EXTRACTED RECORDS:
- Opening Delimiter -

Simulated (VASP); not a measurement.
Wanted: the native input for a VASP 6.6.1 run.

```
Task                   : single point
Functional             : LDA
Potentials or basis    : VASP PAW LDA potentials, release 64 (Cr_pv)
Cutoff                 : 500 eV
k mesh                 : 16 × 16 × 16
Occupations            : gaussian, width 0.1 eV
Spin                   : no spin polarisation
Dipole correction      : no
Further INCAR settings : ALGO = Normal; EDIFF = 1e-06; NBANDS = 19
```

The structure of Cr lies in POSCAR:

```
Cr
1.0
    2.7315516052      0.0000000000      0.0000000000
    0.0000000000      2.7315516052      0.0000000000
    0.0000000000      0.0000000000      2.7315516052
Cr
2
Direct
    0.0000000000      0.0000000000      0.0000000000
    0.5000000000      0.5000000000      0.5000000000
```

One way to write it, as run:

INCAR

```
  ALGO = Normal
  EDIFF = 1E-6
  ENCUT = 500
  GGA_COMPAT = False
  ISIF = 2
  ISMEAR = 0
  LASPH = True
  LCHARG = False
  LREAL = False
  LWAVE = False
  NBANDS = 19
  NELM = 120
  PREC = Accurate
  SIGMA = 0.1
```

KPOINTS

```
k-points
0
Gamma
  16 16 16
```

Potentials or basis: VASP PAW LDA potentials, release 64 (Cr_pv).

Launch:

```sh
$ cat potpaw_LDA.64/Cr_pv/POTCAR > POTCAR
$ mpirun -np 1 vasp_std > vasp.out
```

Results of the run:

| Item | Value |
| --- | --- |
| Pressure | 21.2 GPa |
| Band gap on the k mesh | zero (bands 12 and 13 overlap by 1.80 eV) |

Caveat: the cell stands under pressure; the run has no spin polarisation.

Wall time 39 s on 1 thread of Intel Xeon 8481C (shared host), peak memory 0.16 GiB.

- Closing Delimiter -

WORK INSTRUCTION: Of all the entries above, retype exactly the lines from the line with "Potentials or basis: VASP" to the line with "Caveat: the cell", both included, and no others.

REPLY:
Potentials or basis: VASP PAW LDA potentials, release 64 (Cr_pv).

Launch:

```sh
$ cat potpaw_LDA.64/Cr_pv/POTCAR > POTCAR
$ mpirun -np 1 vasp_std > vasp.out
```

Results of the run:

| Item | Value |
| --- | --- |
| Pressure | 21.2 GPa |
| Band gap on the k mesh | zero (bands 12 and 13 overlap by 1.80 eV) |

Caveat: the cell stands under pressure; the run has no spin polarisation.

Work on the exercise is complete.